Source material

•••

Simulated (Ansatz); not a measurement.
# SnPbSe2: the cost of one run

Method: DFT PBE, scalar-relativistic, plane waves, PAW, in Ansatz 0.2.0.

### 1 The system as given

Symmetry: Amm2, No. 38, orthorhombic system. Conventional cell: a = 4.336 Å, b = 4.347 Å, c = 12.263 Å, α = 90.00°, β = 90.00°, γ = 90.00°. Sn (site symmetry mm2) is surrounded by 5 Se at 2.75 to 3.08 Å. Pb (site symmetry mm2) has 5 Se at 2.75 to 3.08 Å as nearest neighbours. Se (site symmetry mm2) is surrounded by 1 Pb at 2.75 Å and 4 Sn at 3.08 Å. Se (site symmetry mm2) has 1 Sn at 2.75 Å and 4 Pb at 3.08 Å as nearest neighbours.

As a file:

•••

Work order
Without leaving out a single line, retype the material above exactly.

Answer area
Simulated (Ansatz); not a measurement.
# SnPbSe2: the cost of one run

Method: DFT PBE, scalar-relativistic, plane waves, PAW, in Ansatz 0.2.0.

### 1 The system as given

Symmetry: Amm2, No. 38, orthorhombic system. Conventional cell: a = 4.336 Å, b = 4.347 Å, c = 12.263 Å, α = 90.00°, β = 90.00°, γ = 90.00°. Sn (site symmetry mm2) is surrounded by 5 Se at 2.75 to 3.08 Å. Pb (site symmetry mm2) has 5 Se at 2.75 to 3.08 Å as nearest neighbours. Se (site symmetry mm2) is surrounded by 1 Pb at 2.75 Å and 4 Sn at 3.08 Å. Se (site symmetry mm2) has 1 Sn at 2.75 Å and 4 Pb at 3.08 Å as nearest neighbours.

As a file:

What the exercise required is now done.